DATA UNDER STUDY:
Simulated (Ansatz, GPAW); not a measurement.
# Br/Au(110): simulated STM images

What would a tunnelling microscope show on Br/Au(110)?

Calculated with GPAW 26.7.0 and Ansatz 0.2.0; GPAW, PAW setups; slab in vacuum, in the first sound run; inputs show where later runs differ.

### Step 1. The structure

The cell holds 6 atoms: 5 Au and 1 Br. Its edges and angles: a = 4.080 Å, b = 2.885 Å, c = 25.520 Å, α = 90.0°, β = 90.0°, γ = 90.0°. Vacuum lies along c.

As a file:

REQUIREMENT: Could you transcribe the entries exactly, from the first line through the line containing "The cell holds", and give nothing more?

RESPONSE AREA:
Simulated (Ansatz, GPAW); not a measurement.
# Br/Au(110): simulated STM images

What would a tunnelling microscope show on Br/Au(110)?

Calculated with GPAW 26.7.0 and Ansatz 0.2.0; GPAW, PAW setups; slab in vacuum, in the first sound run; inputs show where later runs differ.

### Step 1. The structure

The cell holds 6 atoms: 5 Au and 1 Br. Its edges and angles: a = 4.080 Å, b = 2.885 Å, c = 25.520 Å, α = 90.0°, β = 90.0°, γ = 90.0°. Vacuum lies along c.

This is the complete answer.